(REQUIRED ACTION)
Transcribe the records underneath word for word, and leave no line out.

BEGIN DATA SHOWN

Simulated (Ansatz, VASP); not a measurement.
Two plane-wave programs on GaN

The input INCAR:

END DATA SHOWN

(RESPONSE)
Simulated (Ansatz, VASP); not a measurement.
Two plane-wave programs on GaN

The input INCAR:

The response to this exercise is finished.